- **REQUIRED ACTION**:
Every line of the material should be output exactly as written.

——————————

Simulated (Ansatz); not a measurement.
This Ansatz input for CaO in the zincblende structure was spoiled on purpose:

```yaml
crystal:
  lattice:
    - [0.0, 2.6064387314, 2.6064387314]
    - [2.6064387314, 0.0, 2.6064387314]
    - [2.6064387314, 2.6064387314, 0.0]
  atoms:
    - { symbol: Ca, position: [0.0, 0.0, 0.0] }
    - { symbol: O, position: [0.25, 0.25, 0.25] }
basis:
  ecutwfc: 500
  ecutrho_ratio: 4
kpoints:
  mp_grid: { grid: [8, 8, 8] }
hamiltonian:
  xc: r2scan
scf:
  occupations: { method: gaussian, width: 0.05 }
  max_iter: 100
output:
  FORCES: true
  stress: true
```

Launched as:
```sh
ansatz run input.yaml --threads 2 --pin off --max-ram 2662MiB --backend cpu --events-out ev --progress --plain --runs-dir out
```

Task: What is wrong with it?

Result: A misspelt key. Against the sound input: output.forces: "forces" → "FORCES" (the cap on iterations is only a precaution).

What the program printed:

——————————

- **RESPONSE**:
Simulated (Ansatz); not a measurement.
This Ansatz input for CaO in the zincblende structure was spoiled on purpose:

```yaml
crystal:
  lattice:
    - [0.0, 2.6064387314, 2.6064387314]
    - [2.6064387314, 0.0, 2.6064387314]
    - [2.6064387314, 2.6064387314, 0.0]
  atoms:
    - { symbol: Ca, position: [0.0, 0.0, 0.0] }
    - { symbol: O, position: [0.25, 0.25, 0.25] }
basis:
  ecutwfc: 500
  ecutrho_ratio: 4
kpoints:
  mp_grid: { grid: [8, 8, 8] }
hamiltonian:
  xc: r2scan
scf:
  occupations: { method: gaussian, width: 0.05 }
  max_iter: 100
output:
  FORCES: true
  stress: true
```

Launched as:
```sh
ansatz run input.yaml --threads 2 --pin off --max-ram 2662MiB --backend cpu --events-out ev --progress --plain --runs-dir out
```

Task: What is wrong with it?

Result: A misspelt key. Against the sound input: output.forces: "forces" → "FORCES" (the cap on iterations is only a precaution).

What the program printed:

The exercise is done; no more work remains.